----------

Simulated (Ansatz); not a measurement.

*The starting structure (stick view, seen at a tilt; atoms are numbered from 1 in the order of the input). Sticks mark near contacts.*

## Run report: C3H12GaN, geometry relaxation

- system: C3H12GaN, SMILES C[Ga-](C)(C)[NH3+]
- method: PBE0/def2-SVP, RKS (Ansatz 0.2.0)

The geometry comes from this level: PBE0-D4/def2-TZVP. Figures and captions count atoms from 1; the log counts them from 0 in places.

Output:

----------

Assignment
Please give back the records exactly as written, beginning at the first line and including the line that holds "- method: PBE0/def2-SVP, RKS (Ansatz 0.2.0)" as the last.

Written reply
Simulated (Ansatz); not a measurement.

*The starting structure (stick view, seen at a tilt; atoms are numbered from 1 in the order of the input). Sticks mark near contacts.*

## Run report: C3H12GaN, geometry relaxation

- system: C3H12GaN, SMILES C[Ga-](C)(C)[NH3+]
- method: PBE0/def2-SVP, RKS (Ansatz 0.2.0)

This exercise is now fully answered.